> [WORK TASK]: All that is wanted is a word-for-word copy of the data from its first line to the line containing "Nudged elastic band run: BFH₄S", both included.

> [INFORMATION SUPPLIED]:
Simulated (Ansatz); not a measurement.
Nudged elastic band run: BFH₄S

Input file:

> [EXERCISE OUTPUT]:
Simulated (Ansatz); not a measurement.
Nudged elastic band run: BFH₄S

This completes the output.